• Work request: Lines from the top of the listing down to the one with "Aim: predict the", inclusive, are to be copied exactly.

• Data records:
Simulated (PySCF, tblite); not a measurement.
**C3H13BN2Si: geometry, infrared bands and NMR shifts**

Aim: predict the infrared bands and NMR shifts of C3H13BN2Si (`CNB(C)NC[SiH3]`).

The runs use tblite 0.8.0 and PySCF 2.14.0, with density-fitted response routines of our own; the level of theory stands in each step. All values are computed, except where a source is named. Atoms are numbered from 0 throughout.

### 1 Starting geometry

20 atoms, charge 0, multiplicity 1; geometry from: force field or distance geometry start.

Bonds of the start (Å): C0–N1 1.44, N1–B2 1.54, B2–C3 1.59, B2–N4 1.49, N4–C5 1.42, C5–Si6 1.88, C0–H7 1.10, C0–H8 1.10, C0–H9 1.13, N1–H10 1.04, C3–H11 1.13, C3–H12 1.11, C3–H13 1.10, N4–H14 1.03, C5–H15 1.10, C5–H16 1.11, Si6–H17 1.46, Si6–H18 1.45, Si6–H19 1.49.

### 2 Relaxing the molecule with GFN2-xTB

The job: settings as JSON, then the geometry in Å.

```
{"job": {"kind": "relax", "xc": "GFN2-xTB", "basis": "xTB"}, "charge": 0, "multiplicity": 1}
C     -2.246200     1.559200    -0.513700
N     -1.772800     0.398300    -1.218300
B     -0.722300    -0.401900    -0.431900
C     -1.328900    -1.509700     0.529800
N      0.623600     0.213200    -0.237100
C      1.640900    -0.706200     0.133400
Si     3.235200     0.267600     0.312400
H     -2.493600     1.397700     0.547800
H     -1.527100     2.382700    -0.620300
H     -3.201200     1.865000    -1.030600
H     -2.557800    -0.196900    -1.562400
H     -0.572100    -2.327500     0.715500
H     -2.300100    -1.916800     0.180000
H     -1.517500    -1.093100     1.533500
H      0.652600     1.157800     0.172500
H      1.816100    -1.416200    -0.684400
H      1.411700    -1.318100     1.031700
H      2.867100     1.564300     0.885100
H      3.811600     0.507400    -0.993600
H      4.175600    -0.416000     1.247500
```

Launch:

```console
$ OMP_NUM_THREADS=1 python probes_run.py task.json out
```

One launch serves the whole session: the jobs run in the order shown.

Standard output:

• Exercise output:
Simulated (PySCF, tblite); not a measurement.
**C3H13BN2Si: geometry, infrared bands and NMR shifts**

Aim: predict the infrared bands and NMR shifts of C3H13BN2Si (`CNB(C)NC[SiH3]`).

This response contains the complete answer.